Action item: Every record below needs to be printed again exactly.

Given entries:
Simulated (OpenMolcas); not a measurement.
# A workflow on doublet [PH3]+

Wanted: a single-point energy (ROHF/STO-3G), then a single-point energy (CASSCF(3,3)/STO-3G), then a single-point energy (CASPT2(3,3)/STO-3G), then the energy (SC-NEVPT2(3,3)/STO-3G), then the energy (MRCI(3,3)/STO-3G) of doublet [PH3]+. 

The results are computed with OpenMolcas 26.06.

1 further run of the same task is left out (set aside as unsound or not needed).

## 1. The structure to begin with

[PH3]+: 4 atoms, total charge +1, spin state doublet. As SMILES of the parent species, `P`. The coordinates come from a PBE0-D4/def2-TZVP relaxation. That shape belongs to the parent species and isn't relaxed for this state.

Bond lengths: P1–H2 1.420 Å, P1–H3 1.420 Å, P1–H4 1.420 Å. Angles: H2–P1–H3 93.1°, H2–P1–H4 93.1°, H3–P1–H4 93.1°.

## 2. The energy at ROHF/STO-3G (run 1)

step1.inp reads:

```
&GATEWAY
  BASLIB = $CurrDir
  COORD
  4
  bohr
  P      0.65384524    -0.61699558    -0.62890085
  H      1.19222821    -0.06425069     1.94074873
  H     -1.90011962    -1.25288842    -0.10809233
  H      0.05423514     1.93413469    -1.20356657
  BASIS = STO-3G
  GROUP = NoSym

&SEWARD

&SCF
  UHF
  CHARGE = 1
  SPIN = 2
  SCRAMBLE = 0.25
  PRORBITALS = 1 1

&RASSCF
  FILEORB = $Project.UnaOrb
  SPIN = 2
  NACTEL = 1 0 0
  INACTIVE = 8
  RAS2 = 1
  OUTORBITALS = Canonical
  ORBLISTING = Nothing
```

Written solution:
Simulated (OpenMolcas); not a measurement.
# A workflow on doublet [PH3]+

Wanted: a single-point energy (ROHF/STO-3G), then a single-point energy (CASSCF(3,3)/STO-3G), then a single-point energy (CASPT2(3,3)/STO-3G), then the energy (SC-NEVPT2(3,3)/STO-3G), then the energy (MRCI(3,3)/STO-3G) of doublet [PH3]+. 

The results are computed with OpenMolcas 26.06.

1 further run of the same task is left out (set aside as unsound or not needed).

## 1. The structure to begin with

[PH3]+: 4 atoms, total charge +1, spin state doublet. As SMILES of the parent species, `P`. The coordinates come from a PBE0-D4/def2-TZVP relaxation. That shape belongs to the parent species and isn't relaxed for this state.

Bond lengths: P1–H2 1.420 Å, P1–H3 1.420 Å, P1–H4 1.420 Å. Angles: H2–P1–H3 93.1°, H2–P1–H4 93.1°, H3–P1–H4 93.1°.

## 2. The energy at ROHF/STO-3G (run 1)

step1.inp reads:

```
&GATEWAY
  BASLIB = $CurrDir
  COORD
  4
  bohr
  P      0.65384524    -0.61699558    -0.62890085
  H      1.19222821    -0.06425069     1.94074873
  H     -1.90011962    -1.25288842    -0.10809233
  H      0.05423514     1.93413469    -1.20356657
  BASIS = STO-3G
  GROUP = NoSym

&SEWARD

&SCF
  UHF
  CHARGE = 1
  SPIN = 2
  SCRAMBLE = 0.25
  PRORBITALS = 1 1

&RASSCF
  FILEORB = $Project.UnaOrb
  SPIN = 2
  NACTEL = 1 0 0
  INACTIVE = 8
  RAS2 = 1
  OUTORBITALS = Canonical
  ORBLISTING = Nothing
```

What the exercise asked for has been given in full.